WORK ITEM → The output must match the entries below exactly.

DATA TO EXAMINE →
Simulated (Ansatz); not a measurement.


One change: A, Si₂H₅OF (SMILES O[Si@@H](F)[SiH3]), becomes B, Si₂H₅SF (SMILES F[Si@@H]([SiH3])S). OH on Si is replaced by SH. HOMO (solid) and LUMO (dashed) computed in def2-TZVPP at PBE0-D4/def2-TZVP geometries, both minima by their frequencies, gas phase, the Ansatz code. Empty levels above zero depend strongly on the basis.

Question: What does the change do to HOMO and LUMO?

WRITTEN REPLY →
Simulated (Ansatz); not a measurement.


One change: A, Si₂H₅OF (SMILES O[Si@@H](F)[SiH3]), becomes B, Si₂H₅SF (SMILES F[Si@@H]([SiH3])S). OH on Si is replaced by SH. HOMO (solid) and LUMO (dashed) computed in def2-TZVPP at PBE0-D4/def2-TZVP geometries, both minima by their frequencies, gas phase, the Ansatz code. Empty levels above zero depend strongly on the basis.

Question: What does the change do to HOMO and LUMO?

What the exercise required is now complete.